Work task
As an exercise, copy out the entries exactly as written.

========

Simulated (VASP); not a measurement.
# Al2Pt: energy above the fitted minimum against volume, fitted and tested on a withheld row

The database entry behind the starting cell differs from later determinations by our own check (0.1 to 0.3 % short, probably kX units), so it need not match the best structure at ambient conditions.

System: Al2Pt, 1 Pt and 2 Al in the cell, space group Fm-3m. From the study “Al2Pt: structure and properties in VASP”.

========

Response box
Simulated (VASP); not a measurement.
# Al2Pt: energy above the fitted minimum against volume, fitted and tested on a withheld row

The database entry behind the starting cell differs from later determinations by our own check (0.1 to 0.3 % short, probably kX units), so it need not match the best structure at ambient conditions.

System: Al2Pt, 1 Pt and 2 Al in the cell, space group Fm-3m. From the study “Al2Pt: structure and properties in VASP”.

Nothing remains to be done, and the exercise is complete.